* **Provided records**:
#####
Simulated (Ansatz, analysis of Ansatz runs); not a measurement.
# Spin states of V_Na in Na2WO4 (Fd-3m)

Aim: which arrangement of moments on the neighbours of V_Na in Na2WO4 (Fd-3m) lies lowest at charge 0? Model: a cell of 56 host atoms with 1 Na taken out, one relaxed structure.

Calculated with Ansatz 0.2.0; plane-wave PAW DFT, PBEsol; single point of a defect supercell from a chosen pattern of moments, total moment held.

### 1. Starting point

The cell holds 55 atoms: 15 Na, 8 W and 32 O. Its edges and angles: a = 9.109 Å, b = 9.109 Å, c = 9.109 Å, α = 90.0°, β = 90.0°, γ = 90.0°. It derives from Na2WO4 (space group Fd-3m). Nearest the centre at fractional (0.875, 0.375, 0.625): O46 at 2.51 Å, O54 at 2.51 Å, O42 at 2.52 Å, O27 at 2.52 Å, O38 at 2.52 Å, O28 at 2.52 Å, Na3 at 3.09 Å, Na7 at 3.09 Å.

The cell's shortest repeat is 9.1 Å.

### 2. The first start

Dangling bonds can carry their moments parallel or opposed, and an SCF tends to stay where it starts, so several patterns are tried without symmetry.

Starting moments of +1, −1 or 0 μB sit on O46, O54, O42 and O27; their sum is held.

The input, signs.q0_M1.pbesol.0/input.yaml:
#####

* **Brief**:
Look above for the line holding "Dangling bonds can" and the line holding "Starting moments of". Retype both, and every line between them, word for word and nothing else.

* **Exercise solution**:
Dangling bonds can carry their moments parallel or opposed, and an SCF tends to stay where it starts, so several patterns are tried without symmetry.

Starting moments of +1, −1 or 0 μB sit on O46, O54, O42 and O27; their sum is held.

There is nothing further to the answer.